# [REQUIRED ACTION]
The data must be returned exactly. No line may be left out.

# [DATASET]
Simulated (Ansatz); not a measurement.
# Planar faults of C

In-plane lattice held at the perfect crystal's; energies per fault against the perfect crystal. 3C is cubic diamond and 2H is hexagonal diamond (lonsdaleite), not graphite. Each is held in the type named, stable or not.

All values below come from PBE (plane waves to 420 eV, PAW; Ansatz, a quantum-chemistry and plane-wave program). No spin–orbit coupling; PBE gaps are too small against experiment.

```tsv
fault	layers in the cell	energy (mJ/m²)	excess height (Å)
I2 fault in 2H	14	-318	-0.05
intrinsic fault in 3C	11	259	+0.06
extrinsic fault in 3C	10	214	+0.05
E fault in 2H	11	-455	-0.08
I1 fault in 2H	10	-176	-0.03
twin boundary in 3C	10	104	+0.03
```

# [TASK OUTPUT]
Simulated (Ansatz); not a measurement.
# Planar faults of C

In-plane lattice held at the perfect crystal's; energies per fault against the perfect crystal. 3C is cubic diamond and 2H is hexagonal diamond (lonsdaleite), not graphite. Each is held in the type named, stable or not.

All values below come from PBE (plane waves to 420 eV, PAW; Ansatz, a quantum-chemistry and plane-wave program). No spin–orbit coupling; PBE gaps are too small against experiment.

```tsv
fault	layers in the cell	energy (mJ/m²)	excess height (Å)
I2 fault in 2H	14	-318	-0.05
intrinsic fault in 3C	11	259	+0.06
extrinsic fault in 3C	10	214	+0.05
E fault in 2H	11	-455	-0.08
I1 fault in 2H	10	-176	-0.03
twin boundary in 3C	10	104	+0.03
```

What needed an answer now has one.